▶ LISTED ENTRIES
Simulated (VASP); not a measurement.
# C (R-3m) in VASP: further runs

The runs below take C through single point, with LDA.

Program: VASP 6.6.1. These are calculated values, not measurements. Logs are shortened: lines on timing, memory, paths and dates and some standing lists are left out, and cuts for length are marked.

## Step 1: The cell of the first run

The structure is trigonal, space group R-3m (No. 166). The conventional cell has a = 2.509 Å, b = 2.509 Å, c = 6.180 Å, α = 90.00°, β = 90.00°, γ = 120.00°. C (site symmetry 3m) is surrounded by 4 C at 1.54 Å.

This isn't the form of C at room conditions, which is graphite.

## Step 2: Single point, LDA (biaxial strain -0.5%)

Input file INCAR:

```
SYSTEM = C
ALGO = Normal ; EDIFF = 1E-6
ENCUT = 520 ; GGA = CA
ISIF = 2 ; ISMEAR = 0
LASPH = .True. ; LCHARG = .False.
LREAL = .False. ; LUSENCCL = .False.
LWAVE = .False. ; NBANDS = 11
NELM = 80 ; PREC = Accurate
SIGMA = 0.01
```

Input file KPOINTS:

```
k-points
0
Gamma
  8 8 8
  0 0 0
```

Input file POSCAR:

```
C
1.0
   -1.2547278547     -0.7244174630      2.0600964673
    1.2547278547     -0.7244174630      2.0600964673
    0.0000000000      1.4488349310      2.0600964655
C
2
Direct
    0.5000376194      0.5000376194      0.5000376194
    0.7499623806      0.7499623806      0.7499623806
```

▶ TASK ITEM
Extract all the entries word for word.

▶ TASK ANSWER
Simulated (VASP); not a measurement.
# C (R-3m) in VASP: further runs

The runs below take C through single point, with LDA.

Program: VASP 6.6.1. These are calculated values, not measurements. Logs are shortened: lines on timing, memory, paths and dates and some standing lists are left out, and cuts for length are marked.

## Step 1: The cell of the first run

The structure is trigonal, space group R-3m (No. 166). The conventional cell has a = 2.509 Å, b = 2.509 Å, c = 6.180 Å, α = 90.00°, β = 90.00°, γ = 120.00°. C (site symmetry 3m) is surrounded by 4 C at 1.54 Å.

This isn't the form of C at room conditions, which is graphite.

## Step 2: Single point, LDA (biaxial strain -0.5%)

Input file INCAR:

```
SYSTEM = C
ALGO = Normal ; EDIFF = 1E-6
ENCUT = 520 ; GGA = CA
ISIF = 2 ; ISMEAR = 0
LASPH = .True. ; LCHARG = .False.
LREAL = .False. ; LUSENCCL = .False.
LWAVE = .False. ; NBANDS = 11
NELM = 80 ; PREC = Accurate
SIGMA = 0.01
```

Input file KPOINTS:

```
k-points
0
Gamma
  8 8 8
  0 0 0
```

Input file POSCAR:

```
C
1.0
   -1.2547278547     -0.7244174630      2.0600964673
    1.2547278547     -0.7244174630      2.0600964673
    0.0000000000      1.4488349310      2.0600964655
C
2
Direct
    0.5000376194      0.5000376194      0.5000376194
    0.7499623806      0.7499623806      0.7499623806
```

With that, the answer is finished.